━━━ Supplied material ━━━
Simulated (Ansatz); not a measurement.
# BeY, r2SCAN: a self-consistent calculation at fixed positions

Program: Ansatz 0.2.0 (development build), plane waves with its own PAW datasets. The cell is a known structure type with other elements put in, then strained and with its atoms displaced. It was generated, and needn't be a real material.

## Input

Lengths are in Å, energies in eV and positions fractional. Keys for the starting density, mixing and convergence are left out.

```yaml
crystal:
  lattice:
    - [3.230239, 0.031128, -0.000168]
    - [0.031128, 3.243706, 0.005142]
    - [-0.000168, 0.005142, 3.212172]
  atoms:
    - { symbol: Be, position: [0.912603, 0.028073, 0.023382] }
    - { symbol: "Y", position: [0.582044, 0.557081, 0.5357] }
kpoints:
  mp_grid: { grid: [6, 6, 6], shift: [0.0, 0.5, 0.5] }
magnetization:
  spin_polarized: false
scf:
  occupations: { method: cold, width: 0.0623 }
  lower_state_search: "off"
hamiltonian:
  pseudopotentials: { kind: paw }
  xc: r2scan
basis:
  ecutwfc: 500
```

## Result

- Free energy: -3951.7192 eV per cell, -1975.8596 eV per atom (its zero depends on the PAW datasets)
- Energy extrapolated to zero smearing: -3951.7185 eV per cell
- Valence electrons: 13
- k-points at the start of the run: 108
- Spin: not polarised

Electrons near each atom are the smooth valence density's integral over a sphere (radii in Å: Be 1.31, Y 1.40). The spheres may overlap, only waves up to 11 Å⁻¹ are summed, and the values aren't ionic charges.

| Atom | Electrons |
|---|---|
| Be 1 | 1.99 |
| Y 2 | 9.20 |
━━━

Having read the material, transcribe all of it exactly.

# Answer area:
Simulated (Ansatz); not a measurement.
# BeY, r2SCAN: a self-consistent calculation at fixed positions

Program: Ansatz 0.2.0 (development build), plane waves with its own PAW datasets. The cell is a known structure type with other elements put in, then strained and with its atoms displaced. It was generated, and needn't be a real material.

## Input

Lengths are in Å, energies in eV and positions fractional. Keys for the starting density, mixing and convergence are left out.

```yaml
crystal:
  lattice:
    - [3.230239, 0.031128, -0.000168]
    - [0.031128, 3.243706, 0.005142]
    - [-0.000168, 0.005142, 3.212172]
  atoms:
    - { symbol: Be, position: [0.912603, 0.028073, 0.023382] }
    - { symbol: "Y", position: [0.582044, 0.557081, 0.5357] }
kpoints:
  mp_grid: { grid: [6, 6, 6], shift: [0.0, 0.5, 0.5] }
magnetization:
  spin_polarized: false
scf:
  occupations: { method: cold, width: 0.0623 }
  lower_state_search: "off"
hamiltonian:
  pseudopotentials: { kind: paw }
  xc: r2scan
basis:
  ecutwfc: 500
```

## Result

- Free energy: -3951.7192 eV per cell, -1975.8596 eV per atom (its zero depends on the PAW datasets)
- Energy extrapolated to zero smearing: -3951.7185 eV per cell
- Valence electrons: 13
- k-points at the start of the run: 108
- Spin: not polarised

Electrons near each atom are the smooth valence density's integral over a sphere (radii in Å: Be 1.31, Y 1.40). The spheres may overlap, only waves up to 11 Å⁻¹ are summed, and the values aren't ionic charges.

| Atom | Electrons |
|---|---|
| Be 1 | 1.99 |
| Y 2 | 9.20 |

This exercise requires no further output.